# BRIEF
Your answer must consist solely of the lines from the start of the entries below through the line with "### What does the plot show?", unchanged.

##### MATERIAL SHOWN #####

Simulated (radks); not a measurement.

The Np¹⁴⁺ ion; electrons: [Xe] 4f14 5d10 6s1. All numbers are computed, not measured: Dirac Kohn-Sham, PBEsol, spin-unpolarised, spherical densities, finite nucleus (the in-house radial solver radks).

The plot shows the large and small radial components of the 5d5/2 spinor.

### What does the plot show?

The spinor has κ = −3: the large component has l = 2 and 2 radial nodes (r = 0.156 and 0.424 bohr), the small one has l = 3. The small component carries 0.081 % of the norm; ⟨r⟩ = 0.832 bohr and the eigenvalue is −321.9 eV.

#####

# YOUR RESPONSE
Simulated (radks); not a measurement.

The Np¹⁴⁺ ion; electrons: [Xe] 4f14 5d10 6s1. All numbers are computed, not measured: Dirac Kohn-Sham, PBEsol, spin-unpolarised, spherical densities, finite nucleus (the in-house radial solver radks).

The plot shows the large and small radial components of the 5d5/2 spinor.

### What does the plot show?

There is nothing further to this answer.